▶ **TASK ITEM**: Every line of the material must be copied exactly.

▶ **MATERIAL SHOWN**:
=-=-=-=-=

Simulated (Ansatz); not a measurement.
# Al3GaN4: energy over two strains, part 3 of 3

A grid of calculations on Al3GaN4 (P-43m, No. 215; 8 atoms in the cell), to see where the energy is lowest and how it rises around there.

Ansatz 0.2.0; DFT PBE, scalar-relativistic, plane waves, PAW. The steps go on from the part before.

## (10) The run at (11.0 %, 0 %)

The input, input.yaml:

=-=-=-=-=

▶ **YOUR RESPONSE**:
Simulated (Ansatz); not a measurement.
# Al3GaN4: energy over two strains, part 3 of 3

A grid of calculations on Al3GaN4 (P-43m, No. 215; 8 atoms in the cell), to see where the energy is lowest and how it rises around there.

Ansatz 0.2.0; DFT PBE, scalar-relativistic, plane waves, PAW. The steps go on from the part before.

## (10) The run at (11.0 %, 0 %)

The input, input.yaml:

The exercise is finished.